Set down exactly the lines below between the line holding "The log of the" and the line holding "Run time: 30", inclusive; no other line belongs in the answer.

### Dataset records
▬▬▬

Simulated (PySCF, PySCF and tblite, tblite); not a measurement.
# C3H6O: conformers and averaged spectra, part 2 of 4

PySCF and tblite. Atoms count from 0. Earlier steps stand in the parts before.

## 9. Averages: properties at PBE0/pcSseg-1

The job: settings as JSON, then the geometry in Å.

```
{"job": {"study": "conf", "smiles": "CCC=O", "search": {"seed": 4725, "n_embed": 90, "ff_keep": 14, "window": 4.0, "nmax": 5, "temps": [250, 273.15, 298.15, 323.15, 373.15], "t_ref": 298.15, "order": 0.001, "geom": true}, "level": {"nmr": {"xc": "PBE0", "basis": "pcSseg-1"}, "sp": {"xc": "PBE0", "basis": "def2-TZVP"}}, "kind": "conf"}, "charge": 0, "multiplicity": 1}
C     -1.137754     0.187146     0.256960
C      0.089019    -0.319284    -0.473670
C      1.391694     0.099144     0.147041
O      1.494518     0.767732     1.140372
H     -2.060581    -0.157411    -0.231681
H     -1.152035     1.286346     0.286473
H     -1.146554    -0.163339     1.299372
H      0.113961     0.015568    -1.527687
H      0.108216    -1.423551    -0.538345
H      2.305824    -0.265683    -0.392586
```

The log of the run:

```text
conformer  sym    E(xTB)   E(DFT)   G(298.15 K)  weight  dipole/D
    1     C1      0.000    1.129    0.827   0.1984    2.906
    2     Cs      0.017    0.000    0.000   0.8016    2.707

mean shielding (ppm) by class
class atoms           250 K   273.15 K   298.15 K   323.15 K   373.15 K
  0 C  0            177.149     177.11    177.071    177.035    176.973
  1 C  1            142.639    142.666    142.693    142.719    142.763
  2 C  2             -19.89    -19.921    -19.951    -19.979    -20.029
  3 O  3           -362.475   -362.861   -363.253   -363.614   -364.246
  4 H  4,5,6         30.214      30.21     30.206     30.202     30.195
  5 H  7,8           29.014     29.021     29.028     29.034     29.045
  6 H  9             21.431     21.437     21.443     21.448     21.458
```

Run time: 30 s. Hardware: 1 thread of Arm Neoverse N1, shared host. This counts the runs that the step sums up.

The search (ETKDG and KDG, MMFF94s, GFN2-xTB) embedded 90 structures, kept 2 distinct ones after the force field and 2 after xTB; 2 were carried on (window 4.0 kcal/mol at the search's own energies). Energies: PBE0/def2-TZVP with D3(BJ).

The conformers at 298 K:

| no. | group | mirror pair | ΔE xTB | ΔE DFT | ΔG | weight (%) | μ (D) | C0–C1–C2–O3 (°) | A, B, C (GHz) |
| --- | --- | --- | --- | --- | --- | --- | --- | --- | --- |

▬▬▬

### Exercise result
The log of the run:

```text
conformer  sym    E(xTB)   E(DFT)   G(298.15 K)  weight  dipole/D
    1     C1      0.000    1.129    0.827   0.1984    2.906
    2     Cs      0.017    0.000    0.000   0.8016    2.707

mean shielding (ppm) by class
class atoms           250 K   273.15 K   298.15 K   323.15 K   373.15 K
  0 C  0            177.149     177.11    177.071    177.035    176.973
  1 C  1            142.639    142.666    142.693    142.719    142.763
  2 C  2             -19.89    -19.921    -19.951    -19.979    -20.029
  3 O  3           -362.475   -362.861   -363.253   -363.614   -364.246
  4 H  4,5,6         30.214      30.21     30.206     30.202     30.195
  5 H  7,8           29.014     29.021     29.028     29.034     29.045
  6 H  9             21.431     21.437     21.443     21.448     21.458
```

Run time: 30 s. Hardware: 1 thread of Arm Neoverse N1, shared host. This counts the runs that the step sums up.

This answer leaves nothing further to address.